- [Exercise]: Write out each entry, exactly the way it appears.

- [Data section]:
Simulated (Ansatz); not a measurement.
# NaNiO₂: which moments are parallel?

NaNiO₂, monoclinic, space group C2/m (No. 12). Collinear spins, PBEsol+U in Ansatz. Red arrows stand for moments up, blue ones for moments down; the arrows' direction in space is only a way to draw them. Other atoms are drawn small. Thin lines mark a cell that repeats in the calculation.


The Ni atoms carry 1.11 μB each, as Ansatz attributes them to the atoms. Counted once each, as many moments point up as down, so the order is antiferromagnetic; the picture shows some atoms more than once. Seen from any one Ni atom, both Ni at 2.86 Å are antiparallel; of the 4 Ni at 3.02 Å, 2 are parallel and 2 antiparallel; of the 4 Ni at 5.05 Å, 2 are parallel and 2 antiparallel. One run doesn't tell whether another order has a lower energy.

- [Answer section]:
Simulated (Ansatz); not a measurement.
# NaNiO₂: which moments are parallel?

NaNiO₂, monoclinic, space group C2/m (No. 12). Collinear spins, PBEsol+U in Ansatz. Red arrows stand for moments up, blue ones for moments down; the arrows' direction in space is only a way to draw them. Other atoms are drawn small. Thin lines mark a cell that repeats in the calculation.


The Ni atoms carry 1.11 μB each, as Ansatz attributes them to the atoms. Counted once each, as many moments point up as down, so the order is antiferromagnetic; the picture shows some atoms more than once. Seen from any one Ni atom, both Ni at 2.86 Å are antiparallel; of the 4 Ni at 3.02 Å, 2 are parallel and 2 antiparallel; of the 4 Ni at 5.05 Å, 2 are parallel and 2 antiparallel. One run doesn't tell whether another order has a lower energy.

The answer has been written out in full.